* _Data_
>>

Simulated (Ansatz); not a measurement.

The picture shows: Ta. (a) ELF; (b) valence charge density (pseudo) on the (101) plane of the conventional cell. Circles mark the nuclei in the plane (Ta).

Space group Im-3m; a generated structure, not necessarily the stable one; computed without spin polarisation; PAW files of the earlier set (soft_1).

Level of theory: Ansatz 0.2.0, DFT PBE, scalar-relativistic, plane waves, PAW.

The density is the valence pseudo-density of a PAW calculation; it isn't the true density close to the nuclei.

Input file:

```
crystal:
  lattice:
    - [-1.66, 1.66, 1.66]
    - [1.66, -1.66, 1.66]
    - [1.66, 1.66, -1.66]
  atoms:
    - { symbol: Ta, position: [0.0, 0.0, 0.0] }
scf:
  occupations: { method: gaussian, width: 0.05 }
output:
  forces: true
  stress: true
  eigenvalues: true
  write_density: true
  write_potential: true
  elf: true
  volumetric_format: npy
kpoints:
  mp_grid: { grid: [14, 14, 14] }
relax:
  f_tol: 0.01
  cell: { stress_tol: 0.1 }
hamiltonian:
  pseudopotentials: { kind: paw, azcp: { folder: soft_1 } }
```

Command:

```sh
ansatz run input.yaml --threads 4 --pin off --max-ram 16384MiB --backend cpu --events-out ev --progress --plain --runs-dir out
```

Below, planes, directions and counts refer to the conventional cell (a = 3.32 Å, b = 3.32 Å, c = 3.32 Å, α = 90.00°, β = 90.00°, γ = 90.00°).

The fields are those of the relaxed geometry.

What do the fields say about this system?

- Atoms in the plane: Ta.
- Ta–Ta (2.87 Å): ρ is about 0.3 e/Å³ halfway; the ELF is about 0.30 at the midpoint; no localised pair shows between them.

<<

A complete and exact reproduction of the data is needed.

* _Written response_
Simulated (Ansatz); not a measurement.

The picture shows: Ta. (a) ELF; (b) valence charge density (pseudo) on the (101) plane of the conventional cell. Circles mark the nuclei in the plane (Ta).

Space group Im-3m; a generated structure, not necessarily the stable one; computed without spin polarisation; PAW files of the earlier set (soft_1).

Level of theory: Ansatz 0.2.0, DFT PBE, scalar-relativistic, plane waves, PAW.

The density is the valence pseudo-density of a PAW calculation; it isn't the true density close to the nuclei.

Input file:

```
crystal:
  lattice:
    - [-1.66, 1.66, 1.66]
    - [1.66, -1.66, 1.66]
    - [1.66, 1.66, -1.66]
  atoms:
    - { symbol: Ta, position: [0.0, 0.0, 0.0] }
scf:
  occupations: { method: gaussian, width: 0.05 }
output:
  forces: true
  stress: true
  eigenvalues: true
  write_density: true
  write_potential: true
  elf: true
  volumetric_format: npy
kpoints:
  mp_grid: { grid: [14, 14, 14] }
relax:
  f_tol: 0.01
  cell: { stress_tol: 0.1 }
hamiltonian:
  pseudopotentials: { kind: paw, azcp: { folder: soft_1 } }
```

Command:

```sh
ansatz run input.yaml --threads 4 --pin off --max-ram 16384MiB --backend cpu --events-out ev --progress --plain --runs-dir out
```

Below, planes, directions and counts refer to the conventional cell (a = 3.32 Å, b = 3.32 Å, c = 3.32 Å, α = 90.00°, β = 90.00°, γ = 90.00°).

The fields are those of the relaxed geometry.

What do the fields say about this system?

- Atoms in the plane: Ta.
- Ta–Ta (2.87 Å): ρ is about 0.3 e/Å³ halfway; the ELF is about 0.30 at the midpoint; no localised pair shows between them.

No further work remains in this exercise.